Record extracts section start

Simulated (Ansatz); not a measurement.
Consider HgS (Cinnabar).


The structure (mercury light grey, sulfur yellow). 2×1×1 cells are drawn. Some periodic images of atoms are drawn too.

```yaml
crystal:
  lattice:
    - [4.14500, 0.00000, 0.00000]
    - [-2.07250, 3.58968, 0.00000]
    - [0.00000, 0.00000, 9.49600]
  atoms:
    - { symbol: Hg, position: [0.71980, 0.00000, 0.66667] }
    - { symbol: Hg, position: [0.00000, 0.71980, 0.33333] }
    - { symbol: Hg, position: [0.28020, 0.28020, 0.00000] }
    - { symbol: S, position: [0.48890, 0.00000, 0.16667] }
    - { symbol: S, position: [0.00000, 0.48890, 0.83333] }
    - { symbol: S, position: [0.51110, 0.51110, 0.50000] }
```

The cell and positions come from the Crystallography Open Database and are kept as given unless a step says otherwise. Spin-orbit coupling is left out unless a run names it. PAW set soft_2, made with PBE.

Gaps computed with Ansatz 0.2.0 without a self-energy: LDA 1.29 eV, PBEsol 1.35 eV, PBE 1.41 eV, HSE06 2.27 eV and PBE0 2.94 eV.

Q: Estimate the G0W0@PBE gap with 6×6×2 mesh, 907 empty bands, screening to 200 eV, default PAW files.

Record extracts section end

Assignment: Only the lines above from the one with "The cell and" up to and including the one with "Gaps computed with" should be repeated, exactly as written.

Reply:
The cell and positions come from the Crystallography Open Database and are kept as given unless a step says otherwise. Spin-orbit coupling is left out unless a run names it. PAW set soft_2, made with PBE.

Gaps computed with Ansatz 0.2.0 without a self-energy: LDA 1.29 eV, PBEsol 1.35 eV, PBE 1.41 eV, HSE06 2.27 eV and PBE0 2.94 eV.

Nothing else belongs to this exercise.